## [WORK TASK]
Return only the lines from the top of the material through the line marked by "Levels of theory: DFT, PBE, all-electron", unaltered.

___ DATA EXTRACT

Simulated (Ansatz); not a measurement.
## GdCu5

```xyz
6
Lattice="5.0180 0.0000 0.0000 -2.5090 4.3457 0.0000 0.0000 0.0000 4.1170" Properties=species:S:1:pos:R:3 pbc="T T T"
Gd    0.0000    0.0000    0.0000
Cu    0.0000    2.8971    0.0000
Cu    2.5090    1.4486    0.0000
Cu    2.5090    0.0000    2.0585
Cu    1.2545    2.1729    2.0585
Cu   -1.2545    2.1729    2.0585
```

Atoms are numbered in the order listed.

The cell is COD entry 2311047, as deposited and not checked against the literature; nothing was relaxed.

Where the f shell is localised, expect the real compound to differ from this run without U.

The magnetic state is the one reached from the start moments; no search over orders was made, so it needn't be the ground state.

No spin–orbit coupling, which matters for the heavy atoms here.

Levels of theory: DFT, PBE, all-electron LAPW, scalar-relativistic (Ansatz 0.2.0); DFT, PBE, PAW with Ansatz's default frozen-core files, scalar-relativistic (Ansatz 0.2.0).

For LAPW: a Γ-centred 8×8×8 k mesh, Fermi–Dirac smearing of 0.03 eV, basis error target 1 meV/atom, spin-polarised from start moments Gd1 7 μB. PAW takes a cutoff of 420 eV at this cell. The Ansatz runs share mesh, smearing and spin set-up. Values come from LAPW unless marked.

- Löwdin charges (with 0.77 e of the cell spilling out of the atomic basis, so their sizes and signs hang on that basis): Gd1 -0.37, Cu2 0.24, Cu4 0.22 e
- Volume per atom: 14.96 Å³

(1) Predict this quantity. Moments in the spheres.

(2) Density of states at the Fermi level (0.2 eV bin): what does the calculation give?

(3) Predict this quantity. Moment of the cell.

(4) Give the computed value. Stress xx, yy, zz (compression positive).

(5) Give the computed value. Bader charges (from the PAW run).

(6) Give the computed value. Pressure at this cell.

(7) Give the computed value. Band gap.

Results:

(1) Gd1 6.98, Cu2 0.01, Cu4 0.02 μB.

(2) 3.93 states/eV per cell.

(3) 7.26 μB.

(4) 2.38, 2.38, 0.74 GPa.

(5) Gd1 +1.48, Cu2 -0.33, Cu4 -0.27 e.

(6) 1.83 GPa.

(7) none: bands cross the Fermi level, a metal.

______

## [RESPONSE BOX]
Simulated (Ansatz); not a measurement.
## GdCu5

```xyz
6
Lattice="5.0180 0.0000 0.0000 -2.5090 4.3457 0.0000 0.0000 0.0000 4.1170" Properties=species:S:1:pos:R:3 pbc="T T T"
Gd    0.0000    0.0000    0.0000
Cu    0.0000    2.8971    0.0000
Cu    2.5090    1.4486    0.0000
Cu    2.5090    0.0000    2.0585
Cu    1.2545    2.1729    2.0585
Cu   -1.2545    2.1729    2.0585
```

Atoms are numbered in the order listed.

The cell is COD entry 2311047, as deposited and not checked against the literature; nothing was relaxed.

Where the f shell is localised, expect the real compound to differ from this run without U.

The magnetic state is the one reached from the start moments; no search over orders was made, so it needn't be the ground state.

No spin–orbit coupling, which matters for the heavy atoms here.

Levels of theory: DFT, PBE, all-electron LAPW, scalar-relativistic (Ansatz 0.2.0); DFT, PBE, PAW with Ansatz's default frozen-core files, scalar-relativistic (Ansatz 0.2.0).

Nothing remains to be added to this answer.